> [WORK ITEM]
Reproduce each of the following records without any deviation.

> [SUPPLIED MATERIAL]
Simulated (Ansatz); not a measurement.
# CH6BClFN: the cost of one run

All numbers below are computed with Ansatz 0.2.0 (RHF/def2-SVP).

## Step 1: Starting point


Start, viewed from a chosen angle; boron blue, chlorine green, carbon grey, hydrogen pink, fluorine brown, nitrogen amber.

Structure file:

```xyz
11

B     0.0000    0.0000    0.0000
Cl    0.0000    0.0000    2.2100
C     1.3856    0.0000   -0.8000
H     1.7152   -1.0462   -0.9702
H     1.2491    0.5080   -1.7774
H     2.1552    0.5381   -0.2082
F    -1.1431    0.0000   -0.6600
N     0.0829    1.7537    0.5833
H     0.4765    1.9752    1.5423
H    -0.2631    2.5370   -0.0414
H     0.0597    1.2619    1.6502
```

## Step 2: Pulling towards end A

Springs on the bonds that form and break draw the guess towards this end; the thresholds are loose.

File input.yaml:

> [TASK ANSWER]
Simulated (Ansatz); not a measurement.
# CH6BClFN: the cost of one run

All numbers below are computed with Ansatz 0.2.0 (RHF/def2-SVP).

## Step 1: Starting point


Start, viewed from a chosen angle; boron blue, chlorine green, carbon grey, hydrogen pink, fluorine brown, nitrogen amber.

Structure file:

```xyz
11

B     0.0000    0.0000    0.0000
Cl    0.0000    0.0000    2.2100
C     1.3856    0.0000   -0.8000
H     1.7152   -1.0462   -0.9702
H     1.2491    0.5080   -1.7774
H     2.1552    0.5381   -0.2082
F    -1.1431    0.0000   -0.6600
N     0.0829    1.7537    0.5833
H     0.4765    1.9752    1.5423
H    -0.2631    2.5370   -0.0414
H     0.0597    1.2619    1.6502
```

## Step 2: Pulling towards end A

Springs on the bonds that form and break draw the guess towards this end; the thresholds are loose.

File input.yaml:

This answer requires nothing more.